***

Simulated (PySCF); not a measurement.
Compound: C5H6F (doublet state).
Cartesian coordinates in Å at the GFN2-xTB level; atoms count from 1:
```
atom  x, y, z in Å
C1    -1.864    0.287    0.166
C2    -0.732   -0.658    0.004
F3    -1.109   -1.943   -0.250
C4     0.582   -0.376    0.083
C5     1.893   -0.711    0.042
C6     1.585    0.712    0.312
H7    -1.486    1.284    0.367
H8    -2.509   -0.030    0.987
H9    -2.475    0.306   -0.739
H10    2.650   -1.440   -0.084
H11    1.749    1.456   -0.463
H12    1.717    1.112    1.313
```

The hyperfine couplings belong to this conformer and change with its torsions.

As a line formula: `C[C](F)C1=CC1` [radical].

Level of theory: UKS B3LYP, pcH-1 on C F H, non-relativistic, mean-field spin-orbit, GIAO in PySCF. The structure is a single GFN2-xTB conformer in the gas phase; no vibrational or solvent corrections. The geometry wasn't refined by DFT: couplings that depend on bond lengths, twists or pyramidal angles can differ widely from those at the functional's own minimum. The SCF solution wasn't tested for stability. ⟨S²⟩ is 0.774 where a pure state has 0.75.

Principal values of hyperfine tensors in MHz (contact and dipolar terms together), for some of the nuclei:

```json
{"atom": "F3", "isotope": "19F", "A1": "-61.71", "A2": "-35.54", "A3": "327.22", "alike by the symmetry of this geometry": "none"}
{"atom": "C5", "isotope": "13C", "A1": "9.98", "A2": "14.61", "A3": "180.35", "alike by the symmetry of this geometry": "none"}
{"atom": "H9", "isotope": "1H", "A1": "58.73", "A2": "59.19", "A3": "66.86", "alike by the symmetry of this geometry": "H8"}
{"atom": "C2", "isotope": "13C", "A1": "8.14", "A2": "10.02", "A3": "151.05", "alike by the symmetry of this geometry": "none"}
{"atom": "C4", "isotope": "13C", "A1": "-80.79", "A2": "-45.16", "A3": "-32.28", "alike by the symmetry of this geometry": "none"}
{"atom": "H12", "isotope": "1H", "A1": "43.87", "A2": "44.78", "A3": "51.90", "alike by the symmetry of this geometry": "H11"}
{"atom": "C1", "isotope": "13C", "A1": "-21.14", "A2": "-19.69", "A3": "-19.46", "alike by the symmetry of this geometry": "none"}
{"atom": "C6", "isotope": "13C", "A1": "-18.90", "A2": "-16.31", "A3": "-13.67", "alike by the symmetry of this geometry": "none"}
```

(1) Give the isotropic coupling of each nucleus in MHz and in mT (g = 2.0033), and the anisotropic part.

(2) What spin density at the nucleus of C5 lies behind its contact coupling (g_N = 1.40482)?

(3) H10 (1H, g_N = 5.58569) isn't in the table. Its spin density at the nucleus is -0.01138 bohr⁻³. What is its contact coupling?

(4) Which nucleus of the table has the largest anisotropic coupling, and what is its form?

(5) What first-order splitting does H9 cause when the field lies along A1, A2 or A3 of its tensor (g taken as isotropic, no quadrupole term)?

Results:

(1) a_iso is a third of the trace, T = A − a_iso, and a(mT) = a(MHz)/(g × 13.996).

***

### Task item
In the listing above, please copy exactly the lines from the first through the one that contains "Level of theory: UKS", and no others.

### Task result
Simulated (PySCF); not a measurement.
Compound: C5H6F (doublet state).
Cartesian coordinates in Å at the GFN2-xTB level; atoms count from 1:
```
atom  x, y, z in Å
C1    -1.864    0.287    0.166
C2    -0.732   -0.658    0.004
F3    -1.109   -1.943   -0.250
C4     0.582   -0.376    0.083
C5     1.893   -0.711    0.042
C6     1.585    0.712    0.312
H7    -1.486    1.284    0.367
H8    -2.509   -0.030    0.987
H9    -2.475    0.306   -0.739
H10    2.650   -1.440   -0.084
H11    1.749    1.456   -0.463
H12    1.717    1.112    1.313
```

The hyperfine couplings belong to this conformer and change with its torsions.

As a line formula: `C[C](F)C1=CC1` [radical].

Level of theory: UKS B3LYP, pcH-1 on C F H, non-relativistic, mean-field spin-orbit, GIAO in PySCF. The structure is a single GFN2-xTB conformer in the gas phase; no vibrational or solvent corrections. The geometry wasn't refined by DFT: couplings that depend on bond lengths, twists or pyramidal angles can differ widely from those at the functional's own minimum. The SCF solution wasn't tested for stability. ⟨S²⟩ is 0.774 where a pure state has 0.75.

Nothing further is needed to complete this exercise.